- PROVIDED INFORMATION -
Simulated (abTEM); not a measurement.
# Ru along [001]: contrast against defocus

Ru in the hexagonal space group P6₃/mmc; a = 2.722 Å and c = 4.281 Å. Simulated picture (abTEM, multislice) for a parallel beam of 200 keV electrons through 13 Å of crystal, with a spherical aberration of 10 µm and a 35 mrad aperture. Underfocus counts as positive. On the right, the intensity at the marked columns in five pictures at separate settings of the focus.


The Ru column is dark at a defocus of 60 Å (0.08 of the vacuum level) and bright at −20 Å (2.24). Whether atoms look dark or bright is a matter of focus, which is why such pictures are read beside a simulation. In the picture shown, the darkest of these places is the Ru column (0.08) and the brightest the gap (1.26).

- REQUIRED ACTION -
Retype exactly the span of lines from the one with "# Ru along [001]: contrast against defocus" through the one with "Ru in the hexagonal"; include both ends and omit the rest of the material.

- RESULT -
# Ru along [001]: contrast against defocus

Ru in the hexagonal space group P6₃/mmc; a = 2.722 Å and c = 4.281 Å. Simulated picture (abTEM, multislice) for a parallel beam of 200 keV electrons through 13 Å of crystal, with a spherical aberration of 10 µm and a 35 mrad aperture. Underfocus counts as positive. On the right, the intensity at the marked columns in five pictures at separate settings of the focus.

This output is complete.